Write the entries below out again in full. Match every character.

[DATA FOR REVIEW Boundary: Start]

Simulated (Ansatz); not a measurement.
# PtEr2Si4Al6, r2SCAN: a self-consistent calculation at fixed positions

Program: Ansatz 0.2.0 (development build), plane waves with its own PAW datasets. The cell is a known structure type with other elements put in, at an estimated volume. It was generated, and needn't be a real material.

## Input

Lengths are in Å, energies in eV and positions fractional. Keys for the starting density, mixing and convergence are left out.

[DATA FOR REVIEW Boundary: End]

YOUR RESPONSE:
Simulated (Ansatz); not a measurement.
# PtEr2Si4Al6, r2SCAN: a self-consistent calculation at fixed positions

Program: Ansatz 0.2.0 (development build), plane waves with its own PAW datasets. The cell is a known structure type with other elements put in, at an estimated volume. It was generated, and needn't be a real material.

## Input

Lengths are in Å, energies in eV and positions fractional. Keys for the starting density, mixing and convergence are left out.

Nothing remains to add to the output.